-*-

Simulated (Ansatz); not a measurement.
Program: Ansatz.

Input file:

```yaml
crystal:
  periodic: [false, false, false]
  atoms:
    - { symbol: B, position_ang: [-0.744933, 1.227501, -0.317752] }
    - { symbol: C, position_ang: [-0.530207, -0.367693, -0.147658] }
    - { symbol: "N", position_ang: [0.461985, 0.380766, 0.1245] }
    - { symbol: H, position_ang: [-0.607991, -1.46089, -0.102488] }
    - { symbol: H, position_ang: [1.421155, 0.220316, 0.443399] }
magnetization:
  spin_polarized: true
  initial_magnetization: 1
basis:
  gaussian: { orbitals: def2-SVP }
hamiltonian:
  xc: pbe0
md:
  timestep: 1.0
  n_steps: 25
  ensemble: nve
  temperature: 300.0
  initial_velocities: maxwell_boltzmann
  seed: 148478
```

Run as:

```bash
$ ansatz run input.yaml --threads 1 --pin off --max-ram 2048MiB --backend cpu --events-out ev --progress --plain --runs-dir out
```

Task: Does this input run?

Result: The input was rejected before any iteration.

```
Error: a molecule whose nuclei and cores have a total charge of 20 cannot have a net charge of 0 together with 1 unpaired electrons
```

-*-

> **Work task**:
From the first line of the data above through the line containing "Task: Does this input run?", repeat each line exactly, and add nothing.

> **Task solution**:
Simulated (Ansatz); not a measurement.
Program: Ansatz.

Input file:

```yaml
crystal:
  periodic: [false, false, false]
  atoms:
    - { symbol: B, position_ang: [-0.744933, 1.227501, -0.317752] }
    - { symbol: C, position_ang: [-0.530207, -0.367693, -0.147658] }
    - { symbol: "N", position_ang: [0.461985, 0.380766, 0.1245] }
    - { symbol: H, position_ang: [-0.607991, -1.46089, -0.102488] }
    - { symbol: H, position_ang: [1.421155, 0.220316, 0.443399] }
magnetization:
  spin_polarized: true
  initial_magnetization: 1
basis:
  gaussian: { orbitals: def2-SVP }
hamiltonian:
  xc: pbe0
md:
  timestep: 1.0
  n_steps: 25
  ensemble: nve
  temperature: 300.0
  initial_velocities: maxwell_boltzmann
  seed: 148478
```

Run as:

```bash
$ ansatz run input.yaml --threads 1 --pin off --max-ram 2048MiB --backend cpu --events-out ev --progress --plain --runs-dir out
```

Task: Does this input run?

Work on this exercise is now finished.